**Study material**
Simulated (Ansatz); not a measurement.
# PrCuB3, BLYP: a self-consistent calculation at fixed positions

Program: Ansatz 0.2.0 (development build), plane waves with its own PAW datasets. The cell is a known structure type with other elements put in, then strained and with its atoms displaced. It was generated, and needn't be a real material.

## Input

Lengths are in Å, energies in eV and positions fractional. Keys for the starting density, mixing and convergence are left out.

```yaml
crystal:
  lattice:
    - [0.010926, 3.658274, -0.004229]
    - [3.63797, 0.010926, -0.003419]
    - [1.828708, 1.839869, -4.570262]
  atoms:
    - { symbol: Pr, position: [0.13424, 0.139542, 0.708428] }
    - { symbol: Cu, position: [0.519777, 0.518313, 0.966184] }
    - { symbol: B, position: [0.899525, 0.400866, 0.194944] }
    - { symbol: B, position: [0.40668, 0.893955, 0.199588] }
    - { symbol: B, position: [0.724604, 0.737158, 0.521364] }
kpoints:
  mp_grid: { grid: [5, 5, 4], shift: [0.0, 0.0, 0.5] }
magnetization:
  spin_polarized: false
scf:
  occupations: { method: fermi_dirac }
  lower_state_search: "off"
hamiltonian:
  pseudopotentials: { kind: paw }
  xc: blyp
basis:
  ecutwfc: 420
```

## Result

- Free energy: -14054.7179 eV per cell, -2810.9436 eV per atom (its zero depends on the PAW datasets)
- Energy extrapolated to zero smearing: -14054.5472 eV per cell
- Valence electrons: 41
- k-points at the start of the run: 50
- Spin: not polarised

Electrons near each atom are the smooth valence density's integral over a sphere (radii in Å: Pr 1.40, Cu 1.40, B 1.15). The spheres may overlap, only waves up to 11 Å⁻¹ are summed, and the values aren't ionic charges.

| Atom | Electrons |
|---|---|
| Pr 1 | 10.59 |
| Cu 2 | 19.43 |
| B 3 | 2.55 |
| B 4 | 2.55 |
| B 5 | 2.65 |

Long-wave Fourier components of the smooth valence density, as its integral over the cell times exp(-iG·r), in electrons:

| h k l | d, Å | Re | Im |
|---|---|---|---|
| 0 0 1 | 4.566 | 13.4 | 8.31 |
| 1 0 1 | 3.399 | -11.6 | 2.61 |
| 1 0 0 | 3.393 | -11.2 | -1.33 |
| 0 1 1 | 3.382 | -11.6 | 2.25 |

**Assignment**
Above are records; repeat only the lines starting at the line with "-11.6 | 2.61 |" and ending at the line with "-11.2 | -1.33 |", exactly as they appear, both included.

**Problem solution**
| 1 0 1 | 3.399 | -11.6 | 2.61 |
| 1 0 0 | 3.393 | -11.2 | -1.33 |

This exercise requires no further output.